Supplied material: Begin
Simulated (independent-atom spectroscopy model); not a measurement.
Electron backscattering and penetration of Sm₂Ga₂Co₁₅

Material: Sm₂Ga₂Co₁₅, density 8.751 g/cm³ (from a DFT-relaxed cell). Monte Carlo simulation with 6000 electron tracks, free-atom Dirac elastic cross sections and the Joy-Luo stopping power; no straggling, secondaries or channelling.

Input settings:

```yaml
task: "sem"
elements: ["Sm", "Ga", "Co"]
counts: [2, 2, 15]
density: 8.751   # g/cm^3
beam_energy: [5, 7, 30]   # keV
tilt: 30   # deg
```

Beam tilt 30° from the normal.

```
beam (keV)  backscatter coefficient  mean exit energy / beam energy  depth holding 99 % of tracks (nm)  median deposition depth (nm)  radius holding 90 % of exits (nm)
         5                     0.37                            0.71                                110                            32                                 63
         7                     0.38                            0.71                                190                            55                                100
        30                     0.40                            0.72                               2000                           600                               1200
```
Supplied material: End

_Work item_
In the data above, repeat exactly each line from the first through the line that contains "Electron backscattering and", and give nothing else.

_Answer box_
Simulated (independent-atom spectroscopy model); not a measurement.
Electron backscattering and penetration of Sm₂Ga₂Co₁₅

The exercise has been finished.